────────

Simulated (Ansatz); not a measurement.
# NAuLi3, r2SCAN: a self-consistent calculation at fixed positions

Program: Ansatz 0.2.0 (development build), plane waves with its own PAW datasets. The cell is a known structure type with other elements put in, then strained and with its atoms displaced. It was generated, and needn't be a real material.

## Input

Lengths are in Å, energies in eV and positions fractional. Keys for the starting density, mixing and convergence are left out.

────────

**EXERCISE**
Repeat back the material above verbatim, including every line.

**EXERCISE ANSWER**
Simulated (Ansatz); not a measurement.
# NAuLi3, r2SCAN: a self-consistent calculation at fixed positions

Program: Ansatz 0.2.0 (development build), plane waves with its own PAW datasets. The cell is a known structure type with other elements put in, then strained and with its atoms displaced. It was generated, and needn't be a real material.

## Input

Lengths are in Å, energies in eV and positions fractional. Keys for the starting density, mixing and convergence are left out.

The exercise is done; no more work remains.